- [Work task]
Each of the records below must be reproduced exactly.

- [Dataset]
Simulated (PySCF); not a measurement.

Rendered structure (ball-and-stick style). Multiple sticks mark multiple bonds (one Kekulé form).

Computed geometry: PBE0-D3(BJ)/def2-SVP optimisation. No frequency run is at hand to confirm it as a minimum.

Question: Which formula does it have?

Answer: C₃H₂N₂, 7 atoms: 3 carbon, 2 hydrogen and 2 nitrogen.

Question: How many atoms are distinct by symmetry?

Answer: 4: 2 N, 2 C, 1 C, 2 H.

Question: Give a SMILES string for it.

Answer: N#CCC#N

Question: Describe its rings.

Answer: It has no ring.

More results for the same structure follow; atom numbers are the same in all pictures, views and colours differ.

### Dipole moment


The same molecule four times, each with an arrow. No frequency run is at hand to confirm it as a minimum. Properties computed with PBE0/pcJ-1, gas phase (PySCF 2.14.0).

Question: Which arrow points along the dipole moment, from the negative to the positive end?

- [Task response]
Simulated (PySCF); not a measurement.

Rendered structure (ball-and-stick style). Multiple sticks mark multiple bonds (one Kekulé form).

Computed geometry: PBE0-D3(BJ)/def2-SVP optimisation. No frequency run is at hand to confirm it as a minimum.

Question: Which formula does it have?

Answer: C₃H₂N₂, 7 atoms: 3 carbon, 2 hydrogen and 2 nitrogen.

Question: How many atoms are distinct by symmetry?

Answer: 4: 2 N, 2 C, 1 C, 2 H.

Question: Give a SMILES string for it.

Answer: N#CCC#N

Question: Describe its rings.

Answer: It has no ring.

More results for the same structure follow; atom numbers are the same in all pictures, views and colours differ.

### Dipole moment


The same molecule four times, each with an arrow. No frequency run is at hand to confirm it as a minimum. Properties computed with PBE0/pcJ-1, gas phase (PySCF 2.14.0).

Question: Which arrow points along the dipole moment, from the negative to the positive end?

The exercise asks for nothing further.